■ ASSIGNED TASK: Output all the records below, word for word.

■ EXTRACTED ENTRIES:
^^^^^^^^^^^^^^^^

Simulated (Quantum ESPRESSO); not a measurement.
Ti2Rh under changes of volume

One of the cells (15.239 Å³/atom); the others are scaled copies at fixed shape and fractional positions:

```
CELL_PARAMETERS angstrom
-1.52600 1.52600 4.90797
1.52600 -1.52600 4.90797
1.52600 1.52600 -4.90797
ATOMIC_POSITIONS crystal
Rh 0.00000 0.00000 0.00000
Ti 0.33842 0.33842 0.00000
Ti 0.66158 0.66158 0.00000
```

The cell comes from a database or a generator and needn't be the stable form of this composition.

^^^^^^^^^^^^^^^^

■ RESPONSE:
Simulated (Quantum ESPRESSO); not a measurement.
Ti2Rh under changes of volume

One of the cells (15.239 Å³/atom); the others are scaled copies at fixed shape and fractional positions:

```
CELL_PARAMETERS angstrom
-1.52600 1.52600 4.90797
1.52600 -1.52600 4.90797
1.52600 1.52600 -4.90797
ATOMIC_POSITIONS crystal
Rh 0.00000 0.00000 0.00000
Ti 0.33842 0.33842 0.00000
Ti 0.66158 0.66158 0.00000
```

The cell comes from a database or a generator and needn't be the stable form of this composition.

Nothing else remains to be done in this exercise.